* **Brief**:
Down to the last line, copy the records below without any change.

........

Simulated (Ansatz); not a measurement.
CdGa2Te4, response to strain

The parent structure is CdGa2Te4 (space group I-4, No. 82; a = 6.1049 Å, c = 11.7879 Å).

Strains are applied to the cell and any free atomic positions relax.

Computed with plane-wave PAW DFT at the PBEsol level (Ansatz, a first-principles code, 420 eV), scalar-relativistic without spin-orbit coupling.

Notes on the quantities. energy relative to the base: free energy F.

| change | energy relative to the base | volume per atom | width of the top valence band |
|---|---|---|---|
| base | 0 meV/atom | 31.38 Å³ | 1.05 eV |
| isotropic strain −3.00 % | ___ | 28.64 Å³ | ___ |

........

* **Written reply**:
Simulated (Ansatz); not a measurement.
CdGa2Te4, response to strain

The parent structure is CdGa2Te4 (space group I-4, No. 82; a = 6.1049 Å, c = 11.7879 Å).

Strains are applied to the cell and any free atomic positions relax.

Computed with plane-wave PAW DFT at the PBEsol level (Ansatz, a first-principles code, 420 eV), scalar-relativistic without spin-orbit coupling.

Notes on the quantities. energy relative to the base: free energy F.

| change | energy relative to the base | volume per atom | width of the top valence band |
|---|---|---|---|
| base | 0 meV/atom | 31.38 Å³ | 1.05 eV |
| isotropic strain −3.00 % | ___ | 28.64 Å³ | ___ |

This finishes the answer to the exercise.